Work instruction:
Take the lines below between the one holding "Program: VASP 6.6.1." and the one holding "Symmetry: I4/mmm, No.", inclusive, and copy them exactly. Add nothing.

The data:
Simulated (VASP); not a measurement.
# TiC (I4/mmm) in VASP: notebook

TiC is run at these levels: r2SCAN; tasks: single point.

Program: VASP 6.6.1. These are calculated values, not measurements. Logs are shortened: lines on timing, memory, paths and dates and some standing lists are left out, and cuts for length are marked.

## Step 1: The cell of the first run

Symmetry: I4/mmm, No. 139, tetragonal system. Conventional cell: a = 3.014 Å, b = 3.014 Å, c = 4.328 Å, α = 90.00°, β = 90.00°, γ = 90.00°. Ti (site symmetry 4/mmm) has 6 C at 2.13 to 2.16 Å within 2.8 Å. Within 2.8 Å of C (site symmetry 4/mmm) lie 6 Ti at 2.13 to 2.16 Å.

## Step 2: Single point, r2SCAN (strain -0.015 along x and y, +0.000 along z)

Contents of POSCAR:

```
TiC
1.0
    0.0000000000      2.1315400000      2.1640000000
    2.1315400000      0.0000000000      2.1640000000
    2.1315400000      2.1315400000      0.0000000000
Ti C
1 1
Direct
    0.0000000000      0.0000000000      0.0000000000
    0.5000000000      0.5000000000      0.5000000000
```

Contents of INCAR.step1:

Reply:
Program: VASP 6.6.1. These are calculated values, not measurements. Logs are shortened: lines on timing, memory, paths and dates and some standing lists are left out, and cuts for length are marked.

## Step 1: The cell of the first run

Symmetry: I4/mmm, No. 139, tetragonal system. Conventional cell: a = 3.014 Å, b = 3.014 Å, c = 4.328 Å, α = 90.00°, β = 90.00°, γ = 90.00°. Ti (site symmetry 4/mmm) has 6 C at 2.13 to 2.16 Å within 2.8 Å. Within 2.8 Å of C (site symmetry 4/mmm) lie 6 Ti at 2.13 to 2.16 Å.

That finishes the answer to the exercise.